Action item => The line containing "# TaAl3, a composed" marks the end: restate word for word every line from the first line of the entries below through that one.

Record excerpts =>
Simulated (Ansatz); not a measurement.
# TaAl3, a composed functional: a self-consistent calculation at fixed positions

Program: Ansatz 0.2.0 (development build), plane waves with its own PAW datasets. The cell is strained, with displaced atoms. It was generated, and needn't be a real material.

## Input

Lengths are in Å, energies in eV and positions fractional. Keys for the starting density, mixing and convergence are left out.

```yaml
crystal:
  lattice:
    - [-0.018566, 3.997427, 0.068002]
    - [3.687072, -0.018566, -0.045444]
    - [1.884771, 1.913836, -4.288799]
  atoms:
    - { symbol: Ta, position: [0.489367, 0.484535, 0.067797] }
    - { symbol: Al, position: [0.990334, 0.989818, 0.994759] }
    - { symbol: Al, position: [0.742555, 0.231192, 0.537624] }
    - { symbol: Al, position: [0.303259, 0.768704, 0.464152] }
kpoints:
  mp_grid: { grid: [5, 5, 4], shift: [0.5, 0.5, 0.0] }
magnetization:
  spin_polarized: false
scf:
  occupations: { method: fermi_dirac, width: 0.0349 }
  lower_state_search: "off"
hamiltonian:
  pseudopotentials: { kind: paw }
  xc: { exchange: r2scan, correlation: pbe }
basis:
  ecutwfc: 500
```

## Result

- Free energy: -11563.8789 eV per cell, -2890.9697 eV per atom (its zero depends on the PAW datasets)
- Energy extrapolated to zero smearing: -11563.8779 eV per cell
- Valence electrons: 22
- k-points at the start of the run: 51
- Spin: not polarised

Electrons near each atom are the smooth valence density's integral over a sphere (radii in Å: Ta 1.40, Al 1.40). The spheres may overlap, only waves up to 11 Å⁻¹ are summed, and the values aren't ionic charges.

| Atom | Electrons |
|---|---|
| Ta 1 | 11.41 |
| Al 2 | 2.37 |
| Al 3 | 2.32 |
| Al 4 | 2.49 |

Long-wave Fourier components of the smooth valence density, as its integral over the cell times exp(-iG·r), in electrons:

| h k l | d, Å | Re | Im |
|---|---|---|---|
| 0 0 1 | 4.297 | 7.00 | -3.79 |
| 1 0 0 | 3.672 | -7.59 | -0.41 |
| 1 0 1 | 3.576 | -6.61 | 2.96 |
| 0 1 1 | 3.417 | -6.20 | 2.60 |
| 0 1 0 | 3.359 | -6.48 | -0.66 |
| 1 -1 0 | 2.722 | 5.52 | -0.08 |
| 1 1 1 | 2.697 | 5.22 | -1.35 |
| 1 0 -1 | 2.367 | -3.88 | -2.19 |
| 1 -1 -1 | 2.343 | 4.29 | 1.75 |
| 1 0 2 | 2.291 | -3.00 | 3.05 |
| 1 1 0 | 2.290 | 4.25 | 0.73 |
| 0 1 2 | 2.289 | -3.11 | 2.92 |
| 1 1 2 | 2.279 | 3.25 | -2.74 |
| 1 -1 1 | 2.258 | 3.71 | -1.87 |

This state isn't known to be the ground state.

Answer space =>
Simulated (Ansatz); not a measurement.
# TaAl3, a composed functional: a self-consistent calculation at fixed positions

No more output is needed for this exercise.